Exercise:
Print out every record below, exactly as written.

----------

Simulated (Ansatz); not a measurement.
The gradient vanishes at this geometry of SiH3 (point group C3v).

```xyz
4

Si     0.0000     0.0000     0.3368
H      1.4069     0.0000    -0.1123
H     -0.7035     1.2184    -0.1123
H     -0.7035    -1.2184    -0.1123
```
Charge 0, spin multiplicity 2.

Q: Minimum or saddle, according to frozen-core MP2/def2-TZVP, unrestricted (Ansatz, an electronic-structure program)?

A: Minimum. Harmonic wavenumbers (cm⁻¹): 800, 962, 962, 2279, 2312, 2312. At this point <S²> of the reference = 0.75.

----------

Answer box:
Simulated (Ansatz); not a measurement.
The gradient vanishes at this geometry of SiH3 (point group C3v).

```xyz
4

Si     0.0000     0.0000     0.3368
H      1.4069     0.0000    -0.1123
H     -0.7035     1.2184    -0.1123
H     -0.7035    -1.2184    -0.1123
```
Charge 0, spin multiplicity 2.

Q: Minimum or saddle, according to frozen-core MP2/def2-TZVP, unrestricted (Ansatz, an electronic-structure program)?

A: Minimum. Harmonic wavenumbers (cm⁻¹): 800, 962, 962, 2279, 2312, 2312. At this point <S²> of the reference = 0.75.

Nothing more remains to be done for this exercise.